▶ **Source data**

_ _ _ _ _

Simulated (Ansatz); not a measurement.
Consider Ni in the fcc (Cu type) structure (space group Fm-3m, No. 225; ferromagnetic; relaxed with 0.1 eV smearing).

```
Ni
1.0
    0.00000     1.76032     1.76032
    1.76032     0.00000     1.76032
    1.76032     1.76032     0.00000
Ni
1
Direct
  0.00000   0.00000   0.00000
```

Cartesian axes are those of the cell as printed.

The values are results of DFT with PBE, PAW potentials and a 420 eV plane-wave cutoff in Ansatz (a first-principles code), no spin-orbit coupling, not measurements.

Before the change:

_ _ _ _ _

▶ **Activity**
Every entry above has to be returned exactly as written.

▶ **Reply**
Simulated (Ansatz); not a measurement.
Consider Ni in the fcc (Cu type) structure (space group Fm-3m, No. 225; ferromagnetic; relaxed with 0.1 eV smearing).

```
Ni
1.0
    0.00000     1.76032     1.76032
    1.76032     0.00000     1.76032
    1.76032     1.76032     0.00000
Ni
1
Direct
  0.00000   0.00000   0.00000
```

Cartesian axes are those of the cell as printed.

The values are results of DFT with PBE, PAW potentials and a 420 eV plane-wave cutoff in Ansatz (a first-principles code), no spin-orbit coupling, not measurements.

Before the change:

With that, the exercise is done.